_Supplied records_
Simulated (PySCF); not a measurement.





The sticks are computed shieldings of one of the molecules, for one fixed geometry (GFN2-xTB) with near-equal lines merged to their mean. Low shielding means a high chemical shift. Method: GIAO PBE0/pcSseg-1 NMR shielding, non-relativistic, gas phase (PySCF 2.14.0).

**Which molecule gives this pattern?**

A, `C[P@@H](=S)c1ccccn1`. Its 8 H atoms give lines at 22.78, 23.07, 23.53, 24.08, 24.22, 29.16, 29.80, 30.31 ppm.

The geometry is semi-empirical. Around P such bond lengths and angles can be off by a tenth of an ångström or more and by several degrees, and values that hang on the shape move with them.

_Brief_
Reproduce exactly the lines that run from the start of the records to the line with "29.80, 30.31 ppm.", both included.

_Exercise solution_
Simulated (PySCF); not a measurement.





The sticks are computed shieldings of one of the molecules, for one fixed geometry (GFN2-xTB) with near-equal lines merged to their mean. Low shielding means a high chemical shift. Method: GIAO PBE0/pcSseg-1 NMR shielding, non-relativistic, gas phase (PySCF 2.14.0).

**Which molecule gives this pattern?**

A, `C[P@@H](=S)c1ccccn1`. Its 8 H atoms give lines at 22.78, 23.07, 23.53, 24.08, 24.22, 29.16, 29.80, 30.31 ppm.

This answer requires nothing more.